::::::::::

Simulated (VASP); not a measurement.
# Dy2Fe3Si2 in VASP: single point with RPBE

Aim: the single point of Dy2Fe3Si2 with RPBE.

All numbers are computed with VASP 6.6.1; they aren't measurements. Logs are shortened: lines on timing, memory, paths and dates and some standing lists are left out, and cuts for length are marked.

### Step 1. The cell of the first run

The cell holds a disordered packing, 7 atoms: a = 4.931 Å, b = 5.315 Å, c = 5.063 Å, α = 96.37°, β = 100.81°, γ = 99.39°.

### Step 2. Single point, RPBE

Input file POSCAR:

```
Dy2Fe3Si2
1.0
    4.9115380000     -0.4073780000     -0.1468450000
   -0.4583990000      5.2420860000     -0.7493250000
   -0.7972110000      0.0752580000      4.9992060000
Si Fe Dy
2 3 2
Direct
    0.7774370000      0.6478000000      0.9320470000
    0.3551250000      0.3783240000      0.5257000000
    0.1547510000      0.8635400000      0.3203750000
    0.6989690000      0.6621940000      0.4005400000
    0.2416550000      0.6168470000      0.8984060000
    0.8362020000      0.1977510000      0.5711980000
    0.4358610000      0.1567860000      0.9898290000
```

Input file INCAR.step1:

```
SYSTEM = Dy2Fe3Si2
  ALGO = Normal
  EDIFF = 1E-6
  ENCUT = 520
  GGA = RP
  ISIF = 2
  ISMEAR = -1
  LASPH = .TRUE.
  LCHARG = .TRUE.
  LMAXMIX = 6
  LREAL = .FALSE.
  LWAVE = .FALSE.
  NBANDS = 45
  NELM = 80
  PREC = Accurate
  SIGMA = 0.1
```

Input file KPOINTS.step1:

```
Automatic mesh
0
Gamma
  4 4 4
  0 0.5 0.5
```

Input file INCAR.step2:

::::::::::

Required action
Of the entries above, repeat exactly the lines between the line with "All numbers are" and the line with "### Step 2. Single point, RPBE", inclusive, and no others.

Your response
All numbers are computed with VASP 6.6.1; they aren't measurements. Logs are shortened: lines on timing, memory, paths and dates and some standing lists are left out, and cuts for length are marked.

### Step 1. The cell of the first run

The cell holds a disordered packing, 7 atoms: a = 4.931 Å, b = 5.315 Å, c = 5.063 Å, α = 96.37°, β = 100.81°, γ = 99.39°.

### Step 2. Single point, RPBE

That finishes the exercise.